--- Dataset entries Enclosed Below ---

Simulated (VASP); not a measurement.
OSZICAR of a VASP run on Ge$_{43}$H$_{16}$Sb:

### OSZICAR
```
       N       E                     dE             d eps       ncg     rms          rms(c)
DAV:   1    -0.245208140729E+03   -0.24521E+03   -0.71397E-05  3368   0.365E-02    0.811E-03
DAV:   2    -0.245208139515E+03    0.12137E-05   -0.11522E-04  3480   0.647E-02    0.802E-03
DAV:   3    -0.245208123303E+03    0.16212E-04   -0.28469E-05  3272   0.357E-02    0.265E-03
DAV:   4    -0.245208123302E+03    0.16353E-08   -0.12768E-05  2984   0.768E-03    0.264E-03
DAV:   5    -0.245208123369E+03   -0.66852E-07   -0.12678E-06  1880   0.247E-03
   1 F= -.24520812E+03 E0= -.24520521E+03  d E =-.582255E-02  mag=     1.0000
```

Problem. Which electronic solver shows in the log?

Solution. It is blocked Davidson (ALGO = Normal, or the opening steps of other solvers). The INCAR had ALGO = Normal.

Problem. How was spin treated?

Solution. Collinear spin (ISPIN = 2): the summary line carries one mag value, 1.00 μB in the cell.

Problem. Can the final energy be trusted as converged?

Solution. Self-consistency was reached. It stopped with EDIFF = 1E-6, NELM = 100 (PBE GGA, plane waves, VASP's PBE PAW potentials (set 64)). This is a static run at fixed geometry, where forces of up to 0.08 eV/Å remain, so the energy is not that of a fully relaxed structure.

--- End of Enclosed Dataset entries ---

Assignment: Reproduce the whole listing without changing anything.

Response box:
Simulated (VASP); not a measurement.
OSZICAR of a VASP run on Ge$_{43}$H$_{16}$Sb:

### OSZICAR
```
       N       E                     dE             d eps       ncg     rms          rms(c)
DAV:   1    -0.245208140729E+03   -0.24521E+03   -0.71397E-05  3368   0.365E-02    0.811E-03
DAV:   2    -0.245208139515E+03    0.12137E-05   -0.11522E-04  3480   0.647E-02    0.802E-03
DAV:   3    -0.245208123303E+03    0.16212E-04   -0.28469E-05  3272   0.357E-02    0.265E-03
DAV:   4    -0.245208123302E+03    0.16353E-08   -0.12768E-05  2984   0.768E-03    0.264E-03
DAV:   5    -0.245208123369E+03   -0.66852E-07   -0.12678E-06  1880   0.247E-03
   1 F= -.24520812E+03 E0= -.24520521E+03  d E =-.582255E-02  mag=     1.0000
```

Problem. Which electronic solver shows in the log?

Solution. It is blocked Davidson (ALGO = Normal, or the opening steps of other solvers). The INCAR had ALGO = Normal.

Problem. How was spin treated?

Solution. Collinear spin (ISPIN = 2): the summary line carries one mag value, 1.00 μB in the cell.

Problem. Can the final energy be trusted as converged?

Solution. Self-consistency was reached. It stopped with EDIFF = 1E-6, NELM = 100 (PBE GGA, plane waves, VASP's PBE PAW potentials (set 64)). This is a static run at fixed geometry, where forces of up to 0.08 eV/Å remain, so the energy is not that of a fully relaxed structure.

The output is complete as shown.